(BRIEF) Return each of the entries below word for word.

-.-.-

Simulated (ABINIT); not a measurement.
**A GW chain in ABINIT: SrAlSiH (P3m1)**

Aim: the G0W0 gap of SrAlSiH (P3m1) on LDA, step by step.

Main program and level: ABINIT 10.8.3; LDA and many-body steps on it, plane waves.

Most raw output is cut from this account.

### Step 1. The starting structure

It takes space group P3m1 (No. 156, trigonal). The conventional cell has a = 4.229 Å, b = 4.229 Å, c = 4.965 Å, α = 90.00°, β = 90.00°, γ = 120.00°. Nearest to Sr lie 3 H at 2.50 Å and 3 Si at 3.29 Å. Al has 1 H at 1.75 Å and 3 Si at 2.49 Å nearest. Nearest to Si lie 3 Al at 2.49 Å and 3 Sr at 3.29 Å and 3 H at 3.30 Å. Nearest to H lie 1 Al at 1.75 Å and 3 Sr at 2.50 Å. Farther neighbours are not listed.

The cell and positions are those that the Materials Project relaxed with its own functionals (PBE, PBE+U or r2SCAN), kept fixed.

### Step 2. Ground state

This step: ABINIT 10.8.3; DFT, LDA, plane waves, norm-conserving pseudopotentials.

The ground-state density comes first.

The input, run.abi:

-.-.-

(ANSWER AREA)
Simulated (ABINIT); not a measurement.
**A GW chain in ABINIT: SrAlSiH (P3m1)**

Aim: the G0W0 gap of SrAlSiH (P3m1) on LDA, step by step.

Main program and level: ABINIT 10.8.3; LDA and many-body steps on it, plane waves.

Most raw output is cut from this account.

### Step 1. The starting structure

It takes space group P3m1 (No. 156, trigonal). The conventional cell has a = 4.229 Å, b = 4.229 Å, c = 4.965 Å, α = 90.00°, β = 90.00°, γ = 120.00°. Nearest to Sr lie 3 H at 2.50 Å and 3 Si at 3.29 Å. Al has 1 H at 1.75 Å and 3 Si at 2.49 Å nearest. Nearest to Si lie 3 Al at 2.49 Å and 3 Sr at 3.29 Å and 3 H at 3.30 Å. Nearest to H lie 1 Al at 1.75 Å and 3 Sr at 2.50 Å. Farther neighbours are not listed.

The cell and positions are those that the Materials Project relaxed with its own functionals (PBE, PBE+U or r2SCAN), kept fixed.

### Step 2. Ground state

This step: ABINIT 10.8.3; DFT, LDA, plane waves, norm-conserving pseudopotentials.

The ground-state density comes first.

The input, run.abi:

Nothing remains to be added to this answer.